(Provided information)

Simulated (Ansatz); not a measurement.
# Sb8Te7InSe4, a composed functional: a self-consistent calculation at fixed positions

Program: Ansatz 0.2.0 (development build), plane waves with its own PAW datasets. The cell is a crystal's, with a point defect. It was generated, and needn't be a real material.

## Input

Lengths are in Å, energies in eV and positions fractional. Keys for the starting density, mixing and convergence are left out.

(End Provided information)

> Work instruction
Repeat the data in its entirety, word for word.

> Result
Simulated (Ansatz); not a measurement.
# Sb8Te7InSe4, a composed functional: a self-consistent calculation at fixed positions

Program: Ansatz 0.2.0 (development build), plane waves with its own PAW datasets. The cell is a crystal's, with a point defect. It was generated, and needn't be a real material.

## Input

Lengths are in Å, energies in eV and positions fractional. Keys for the starting density, mixing and convergence are left out.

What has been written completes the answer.